- Data to examine -
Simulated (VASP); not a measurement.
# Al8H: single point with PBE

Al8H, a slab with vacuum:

- Work instruction -
Render every record verbatim. Nothing should be left out.

- Exercise result -
Simulated (VASP); not a measurement.
# Al8H: single point with PBE

Al8H, a slab with vacuum:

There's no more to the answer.